Given data
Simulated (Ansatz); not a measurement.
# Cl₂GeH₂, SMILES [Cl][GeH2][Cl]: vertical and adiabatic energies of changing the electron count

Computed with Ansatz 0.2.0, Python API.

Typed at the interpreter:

Work item
Transcribe each entry precisely, missing none.

Task response
Simulated (Ansatz); not a measurement.
# Cl₂GeH₂, SMILES [Cl][GeH2][Cl]: vertical and adiabatic energies of changing the electron count

Computed with Ansatz 0.2.0, Python API.

Typed at the interpreter:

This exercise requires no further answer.